▶ [ACTION ITEM]: The lines from the top of the listing through the one containing "- Free energy: -43475.1200" are to be retyped exactly, with no other lines.

▶ [DATASET EXCERPTS]:
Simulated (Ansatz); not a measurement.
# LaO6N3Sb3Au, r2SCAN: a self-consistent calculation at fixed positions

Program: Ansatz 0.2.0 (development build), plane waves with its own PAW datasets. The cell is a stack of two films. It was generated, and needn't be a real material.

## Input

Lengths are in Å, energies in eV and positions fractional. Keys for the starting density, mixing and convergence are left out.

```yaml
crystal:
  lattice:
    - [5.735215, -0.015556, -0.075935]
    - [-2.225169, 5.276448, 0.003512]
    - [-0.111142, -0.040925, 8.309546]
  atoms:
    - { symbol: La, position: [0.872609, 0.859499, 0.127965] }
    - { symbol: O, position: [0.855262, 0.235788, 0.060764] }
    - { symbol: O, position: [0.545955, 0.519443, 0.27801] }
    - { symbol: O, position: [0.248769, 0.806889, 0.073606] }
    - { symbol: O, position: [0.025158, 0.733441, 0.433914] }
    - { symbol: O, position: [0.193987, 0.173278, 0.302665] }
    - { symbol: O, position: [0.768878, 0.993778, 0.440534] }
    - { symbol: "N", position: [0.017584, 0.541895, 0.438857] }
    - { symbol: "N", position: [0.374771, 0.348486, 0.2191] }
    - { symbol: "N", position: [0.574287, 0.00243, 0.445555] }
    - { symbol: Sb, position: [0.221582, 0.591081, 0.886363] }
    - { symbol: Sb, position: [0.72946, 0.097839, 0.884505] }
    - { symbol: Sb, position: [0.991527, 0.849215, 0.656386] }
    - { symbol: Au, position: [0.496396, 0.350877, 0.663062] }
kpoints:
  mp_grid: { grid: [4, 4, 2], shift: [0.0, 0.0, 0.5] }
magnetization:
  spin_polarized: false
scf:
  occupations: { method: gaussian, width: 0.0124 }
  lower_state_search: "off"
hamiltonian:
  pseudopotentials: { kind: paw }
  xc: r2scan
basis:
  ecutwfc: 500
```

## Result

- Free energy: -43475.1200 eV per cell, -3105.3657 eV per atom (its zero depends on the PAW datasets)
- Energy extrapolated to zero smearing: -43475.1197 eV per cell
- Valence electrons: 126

▶ [SOLUTION]:
Simulated (Ansatz); not a measurement.
# LaO6N3Sb3Au, r2SCAN: a self-consistent calculation at fixed positions

Program: Ansatz 0.2.0 (development build), plane waves with its own PAW datasets. The cell is a stack of two films. It was generated, and needn't be a real material.

## Input

Lengths are in Å, energies in eV and positions fractional. Keys for the starting density, mixing and convergence are left out.

```yaml
crystal:
  lattice:
    - [5.735215, -0.015556, -0.075935]
    - [-2.225169, 5.276448, 0.003512]
    - [-0.111142, -0.040925, 8.309546]
  atoms:
    - { symbol: La, position: [0.872609, 0.859499, 0.127965] }
    - { symbol: O, position: [0.855262, 0.235788, 0.060764] }
    - { symbol: O, position: [0.545955, 0.519443, 0.27801] }
    - { symbol: O, position: [0.248769, 0.806889, 0.073606] }
    - { symbol: O, position: [0.025158, 0.733441, 0.433914] }
    - { symbol: O, position: [0.193987, 0.173278, 0.302665] }
    - { symbol: O, position: [0.768878, 0.993778, 0.440534] }
    - { symbol: "N", position: [0.017584, 0.541895, 0.438857] }
    - { symbol: "N", position: [0.374771, 0.348486, 0.2191] }
    - { symbol: "N", position: [0.574287, 0.00243, 0.445555] }
    - { symbol: Sb, position: [0.221582, 0.591081, 0.886363] }
    - { symbol: Sb, position: [0.72946, 0.097839, 0.884505] }
    - { symbol: Sb, position: [0.991527, 0.849215, 0.656386] }
    - { symbol: Au, position: [0.496396, 0.350877, 0.663062] }
kpoints:
  mp_grid: { grid: [4, 4, 2], shift: [0.0, 0.0, 0.5] }
magnetization:
  spin_polarized: false
scf:
  occupations: { method: gaussian, width: 0.0124 }
  lower_state_search: "off"
hamiltonian:
  pseudopotentials: { kind: paw }
  xc: r2scan
basis:
  ecutwfc: 500
```

## Result

- Free energy: -43475.1200 eV per cell, -3105.3657 eV per atom (its zero depends on the PAW datasets)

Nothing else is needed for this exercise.